**Exercise:**
An unaltered copy of the listing below is required.

**Data listing:**
——
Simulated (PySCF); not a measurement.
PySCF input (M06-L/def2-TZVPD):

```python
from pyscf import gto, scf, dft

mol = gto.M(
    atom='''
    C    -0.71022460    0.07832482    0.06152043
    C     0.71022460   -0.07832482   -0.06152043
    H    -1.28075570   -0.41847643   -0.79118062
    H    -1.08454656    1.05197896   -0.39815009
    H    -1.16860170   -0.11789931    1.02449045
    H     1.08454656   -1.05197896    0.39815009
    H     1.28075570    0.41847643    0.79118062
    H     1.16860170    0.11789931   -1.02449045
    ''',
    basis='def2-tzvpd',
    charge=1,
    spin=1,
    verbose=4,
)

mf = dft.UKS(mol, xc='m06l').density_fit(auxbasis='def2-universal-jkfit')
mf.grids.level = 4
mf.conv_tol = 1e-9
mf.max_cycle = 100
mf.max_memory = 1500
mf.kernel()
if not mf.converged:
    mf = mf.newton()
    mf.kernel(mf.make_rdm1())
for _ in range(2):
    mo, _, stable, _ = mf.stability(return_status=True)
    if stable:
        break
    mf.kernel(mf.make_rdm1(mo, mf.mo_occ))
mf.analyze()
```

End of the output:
——

**Task response:**
Simulated (PySCF); not a measurement.
PySCF input (M06-L/def2-TZVPD):

```python
from pyscf import gto, scf, dft

mol = gto.M(
    atom='''
    C    -0.71022460    0.07832482    0.06152043
    C     0.71022460   -0.07832482   -0.06152043
    H    -1.28075570   -0.41847643   -0.79118062
    H    -1.08454656    1.05197896   -0.39815009
    H    -1.16860170   -0.11789931    1.02449045
    H     1.08454656   -1.05197896    0.39815009
    H     1.28075570    0.41847643    0.79118062
    H     1.16860170    0.11789931   -1.02449045
    ''',
    basis='def2-tzvpd',
    charge=1,
    spin=1,
    verbose=4,
)

mf = dft.UKS(mol, xc='m06l').density_fit(auxbasis='def2-universal-jkfit')
mf.grids.level = 4
mf.conv_tol = 1e-9
mf.max_cycle = 100
mf.max_memory = 1500
mf.kernel()
if not mf.converged:
    mf = mf.newton()
    mf.kernel(mf.make_rdm1())
for _ in range(2):
    mo, _, stable, _ = mf.stability(return_status=True)
    if stable:
        break
    mf.kernel(mf.make_rdm1(mo, mf.mo_occ))
mf.analyze()
```

End of the output:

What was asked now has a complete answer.